[Work request] Reproduce exactly, and only, the lines below from the one containing "Give the force on each atom (eV/Å)." through the one containing "The pressure is its mean diagonal, 0.02 GPa.".

[Dataset extract]
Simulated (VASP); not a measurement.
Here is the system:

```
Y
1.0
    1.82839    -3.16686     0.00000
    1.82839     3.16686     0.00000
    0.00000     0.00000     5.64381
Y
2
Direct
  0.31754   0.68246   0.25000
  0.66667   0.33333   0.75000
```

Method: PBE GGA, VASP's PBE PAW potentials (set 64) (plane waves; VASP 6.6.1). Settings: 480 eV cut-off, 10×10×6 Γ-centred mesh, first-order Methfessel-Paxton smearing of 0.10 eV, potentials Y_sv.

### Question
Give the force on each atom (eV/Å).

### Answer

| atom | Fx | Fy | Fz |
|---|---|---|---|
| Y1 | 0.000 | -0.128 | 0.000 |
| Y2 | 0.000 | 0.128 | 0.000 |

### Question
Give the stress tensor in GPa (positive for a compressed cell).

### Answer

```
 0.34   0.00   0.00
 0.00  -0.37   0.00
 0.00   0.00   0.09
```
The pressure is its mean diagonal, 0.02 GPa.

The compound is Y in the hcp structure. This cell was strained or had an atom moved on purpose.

[Problem solution]
Give the force on each atom (eV/Å).

### Answer

| atom | Fx | Fy | Fz |
|---|---|---|---|
| Y1 | 0.000 | -0.128 | 0.000 |
| Y2 | 0.000 | 0.128 | 0.000 |

### Question
Give the stress tensor in GPa (positive for a compressed cell).

### Answer

```
 0.34   0.00   0.00
 0.00  -0.37   0.00
 0.00   0.00   0.09
```
The pressure is its mean diagonal, 0.02 GPa.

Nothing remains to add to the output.